Work task ▸ Write out every record below exactly as it appears.

Study material ▸
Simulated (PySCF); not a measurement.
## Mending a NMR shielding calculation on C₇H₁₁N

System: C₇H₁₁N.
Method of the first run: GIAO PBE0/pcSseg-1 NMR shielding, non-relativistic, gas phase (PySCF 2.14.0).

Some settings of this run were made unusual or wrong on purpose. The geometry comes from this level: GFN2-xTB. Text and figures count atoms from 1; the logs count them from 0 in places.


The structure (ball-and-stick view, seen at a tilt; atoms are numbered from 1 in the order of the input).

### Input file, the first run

Task response ▸
Simulated (PySCF); not a measurement.
## Mending a NMR shielding calculation on C₇H₁₁N

System: C₇H₁₁N.
Method of the first run: GIAO PBE0/pcSseg-1 NMR shielding, non-relativistic, gas phase (PySCF 2.14.0).

Some settings of this run were made unusual or wrong on purpose. The geometry comes from this level: GFN2-xTB. Text and figures count atoms from 1; the logs count them from 0 in places.


The structure (ball-and-stick view, seen at a tilt; atoms are numbered from 1 in the order of the input).

### Input file, the first run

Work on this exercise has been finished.